ACTION ITEM: Copy out the entries that follow. Leave none out.

--

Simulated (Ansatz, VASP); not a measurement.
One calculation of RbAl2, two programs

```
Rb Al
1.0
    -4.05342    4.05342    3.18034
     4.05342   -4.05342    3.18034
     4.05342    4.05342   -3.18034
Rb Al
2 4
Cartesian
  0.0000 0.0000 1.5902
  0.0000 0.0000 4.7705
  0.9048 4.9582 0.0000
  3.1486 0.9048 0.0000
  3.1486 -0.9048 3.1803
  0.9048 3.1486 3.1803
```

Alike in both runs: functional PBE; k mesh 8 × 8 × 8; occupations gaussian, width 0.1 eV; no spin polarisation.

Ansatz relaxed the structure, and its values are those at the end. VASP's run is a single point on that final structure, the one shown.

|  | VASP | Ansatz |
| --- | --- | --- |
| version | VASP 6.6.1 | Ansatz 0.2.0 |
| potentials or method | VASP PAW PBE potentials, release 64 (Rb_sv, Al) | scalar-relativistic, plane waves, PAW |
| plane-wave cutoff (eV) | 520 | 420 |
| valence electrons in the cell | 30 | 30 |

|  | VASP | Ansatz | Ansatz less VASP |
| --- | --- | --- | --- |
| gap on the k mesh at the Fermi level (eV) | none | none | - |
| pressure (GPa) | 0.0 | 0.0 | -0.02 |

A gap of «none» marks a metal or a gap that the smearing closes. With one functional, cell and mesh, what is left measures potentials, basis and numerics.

--

WRITTEN RESPONSE:
Simulated (Ansatz, VASP); not a measurement.
One calculation of RbAl2, two programs

```
Rb Al
1.0
    -4.05342    4.05342    3.18034
     4.05342   -4.05342    3.18034
     4.05342    4.05342   -3.18034
Rb Al
2 4
Cartesian
  0.0000 0.0000 1.5902
  0.0000 0.0000 4.7705
  0.9048 4.9582 0.0000
  3.1486 0.9048 0.0000
  3.1486 -0.9048 3.1803
  0.9048 3.1486 3.1803
```

Alike in both runs: functional PBE; k mesh 8 × 8 × 8; occupations gaussian, width 0.1 eV; no spin polarisation.

Ansatz relaxed the structure, and its values are those at the end. VASP's run is a single point on that final structure, the one shown.

|  | VASP | Ansatz |
| --- | --- | --- |
| version | VASP 6.6.1 | Ansatz 0.2.0 |
| potentials or method | VASP PAW PBE potentials, release 64 (Rb_sv, Al) | scalar-relativistic, plane waves, PAW |
| plane-wave cutoff (eV) | 520 | 420 |
| valence electrons in the cell | 30 | 30 |

|  | VASP | Ansatz | Ansatz less VASP |
| --- | --- | --- | --- |
| gap on the k mesh at the Fermi level (eV) | none | none | - |
| pressure (GPa) | 0.0 | 0.0 | -0.02 |

A gap of «none» marks a metal or a gap that the smearing closes. With one functional, cell and mesh, what is left measures potentials, basis and numerics.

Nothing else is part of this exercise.